> Extracted data:
▼

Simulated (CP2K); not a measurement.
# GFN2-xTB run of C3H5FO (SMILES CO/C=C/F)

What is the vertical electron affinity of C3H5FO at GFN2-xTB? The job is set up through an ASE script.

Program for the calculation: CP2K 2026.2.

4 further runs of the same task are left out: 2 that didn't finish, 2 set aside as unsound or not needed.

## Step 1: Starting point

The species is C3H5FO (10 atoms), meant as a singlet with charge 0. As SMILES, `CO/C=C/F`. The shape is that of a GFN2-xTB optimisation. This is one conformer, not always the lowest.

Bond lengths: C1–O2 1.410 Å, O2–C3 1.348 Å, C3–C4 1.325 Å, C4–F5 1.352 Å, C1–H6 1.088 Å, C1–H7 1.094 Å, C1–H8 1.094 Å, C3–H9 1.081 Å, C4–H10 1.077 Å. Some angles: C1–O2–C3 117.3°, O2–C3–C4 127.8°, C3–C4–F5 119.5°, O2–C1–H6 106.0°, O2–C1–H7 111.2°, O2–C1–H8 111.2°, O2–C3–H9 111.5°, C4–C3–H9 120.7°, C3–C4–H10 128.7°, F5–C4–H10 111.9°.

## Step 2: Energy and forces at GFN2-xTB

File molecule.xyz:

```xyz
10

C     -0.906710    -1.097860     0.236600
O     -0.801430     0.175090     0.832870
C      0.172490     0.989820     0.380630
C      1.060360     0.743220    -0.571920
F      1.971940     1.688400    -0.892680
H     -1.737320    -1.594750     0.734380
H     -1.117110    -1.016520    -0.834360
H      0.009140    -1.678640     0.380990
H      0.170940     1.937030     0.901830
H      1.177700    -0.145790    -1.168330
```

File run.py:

▲

Only an exact copy of the lines from the beginning of the listing through the line with "## Step 1: Starting point", both included, belongs in the answer.

> Exercise result:
Simulated (CP2K); not a measurement.
# GFN2-xTB run of C3H5FO (SMILES CO/C=C/F)

What is the vertical electron affinity of C3H5FO at GFN2-xTB? The job is set up through an ASE script.

Program for the calculation: CP2K 2026.2.

4 further runs of the same task are left out: 2 that didn't finish, 2 set aside as unsound or not needed.

## Step 1: Starting point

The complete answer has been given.